INFORMATION SUPPLIED: Begin

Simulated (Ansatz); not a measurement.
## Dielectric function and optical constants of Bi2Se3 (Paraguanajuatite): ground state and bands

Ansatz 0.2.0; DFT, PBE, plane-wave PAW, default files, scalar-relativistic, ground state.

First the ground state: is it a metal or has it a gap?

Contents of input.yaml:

INFORMATION SUPPLIED: End

TASK ITEM: Copy each line of the listing verbatim.

TASK RESPONSE:
Simulated (Ansatz); not a measurement.
## Dielectric function and optical constants of Bi2Se3 (Paraguanajuatite): ground state and bands

Ansatz 0.2.0; DFT, PBE, plane-wave PAW, default files, scalar-relativistic, ground state.

First the ground state: is it a metal or has it a gap?

Contents of input.yaml:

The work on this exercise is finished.